----- RECORD SET

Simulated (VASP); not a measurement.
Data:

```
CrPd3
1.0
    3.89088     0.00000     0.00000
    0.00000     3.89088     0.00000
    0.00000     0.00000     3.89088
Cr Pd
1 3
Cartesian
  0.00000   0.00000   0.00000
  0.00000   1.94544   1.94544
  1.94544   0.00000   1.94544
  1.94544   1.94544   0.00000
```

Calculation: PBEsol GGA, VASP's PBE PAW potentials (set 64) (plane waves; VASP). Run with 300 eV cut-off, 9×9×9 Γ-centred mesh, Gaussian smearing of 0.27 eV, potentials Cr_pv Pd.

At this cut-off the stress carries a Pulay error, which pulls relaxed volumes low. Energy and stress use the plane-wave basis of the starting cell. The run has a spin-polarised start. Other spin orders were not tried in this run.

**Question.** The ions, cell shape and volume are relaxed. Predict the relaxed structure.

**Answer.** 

----------

REQUIRED ACTION
What's wanted is each line above, transcribed with nothing altered.

WRITTEN REPLY
Simulated (VASP); not a measurement.
Data:

```
CrPd3
1.0
    3.89088     0.00000     0.00000
    0.00000     3.89088     0.00000
    0.00000     0.00000     3.89088
Cr Pd
1 3
Cartesian
  0.00000   0.00000   0.00000
  0.00000   1.94544   1.94544
  1.94544   0.00000   1.94544
  1.94544   1.94544   0.00000
```

Calculation: PBEsol GGA, VASP's PBE PAW potentials (set 64) (plane waves; VASP). Run with 300 eV cut-off, 9×9×9 Γ-centred mesh, Gaussian smearing of 0.27 eV, potentials Cr_pv Pd.

At this cut-off the stress carries a Pulay error, which pulls relaxed volumes low. Energy and stress use the plane-wave basis of the starting cell. The run has a spin-polarised start. Other spin orders were not tried in this run.

**Question.** The ions, cell shape and volume are relaxed. Predict the relaxed structure.

**Answer.** 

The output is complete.